Work item = Every line below needs to be reproduced exactly.

Data listing =
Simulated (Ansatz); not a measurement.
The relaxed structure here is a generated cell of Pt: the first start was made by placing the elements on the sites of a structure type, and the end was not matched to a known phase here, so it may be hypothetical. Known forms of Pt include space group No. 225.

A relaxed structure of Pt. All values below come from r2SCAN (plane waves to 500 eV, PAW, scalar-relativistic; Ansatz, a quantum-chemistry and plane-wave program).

Written answer =
Simulated (Ansatz); not a measurement.
The relaxed structure here is a generated cell of Pt: the first start was made by placing the elements on the sites of a structure type, and the end was not matched to a known phase here, so it may be hypothetical. Known forms of Pt include space group No. 225.

A relaxed structure of Pt. All values below come from r2SCAN (plane waves to 500 eV, PAW, scalar-relativistic; Ansatz, a quantum-chemistry and plane-wave program).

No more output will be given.